Listed records -
□ □ □ □ □
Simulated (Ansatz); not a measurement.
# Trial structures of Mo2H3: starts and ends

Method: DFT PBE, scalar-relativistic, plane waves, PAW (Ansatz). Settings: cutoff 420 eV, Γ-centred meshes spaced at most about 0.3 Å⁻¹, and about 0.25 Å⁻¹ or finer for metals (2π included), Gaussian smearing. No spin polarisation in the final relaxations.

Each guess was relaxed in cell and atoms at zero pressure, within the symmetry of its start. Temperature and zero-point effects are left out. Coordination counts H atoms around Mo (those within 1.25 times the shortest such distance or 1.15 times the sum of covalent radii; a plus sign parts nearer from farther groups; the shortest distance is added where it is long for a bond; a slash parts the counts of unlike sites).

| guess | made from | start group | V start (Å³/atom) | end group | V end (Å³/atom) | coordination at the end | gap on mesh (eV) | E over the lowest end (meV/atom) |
□ □ □ □ □

Requirement -
Exactly reproduce every line found in the records.

Exercise output -
Simulated (Ansatz); not a measurement.
# Trial structures of Mo2H3: starts and ends

Method: DFT PBE, scalar-relativistic, plane waves, PAW (Ansatz). Settings: cutoff 420 eV, Γ-centred meshes spaced at most about 0.3 Å⁻¹, and about 0.25 Å⁻¹ or finer for metals (2π included), Gaussian smearing. No spin polarisation in the final relaxations.

Each guess was relaxed in cell and atoms at zero pressure, within the symmetry of its start. Temperature and zero-point effects are left out. Coordination counts H atoms around Mo (those within 1.25 times the shortest such distance or 1.15 times the sum of covalent radii; a plus sign parts nearer from farther groups; the shortest distance is added where it is long for a bond; a slash parts the counts of unlike sites).

| guess | made from | start group | V start (Å³/atom) | end group | V end (Å³/atom) | coordination at the end | gap on mesh (eV) | E over the lowest end (meV/atom) |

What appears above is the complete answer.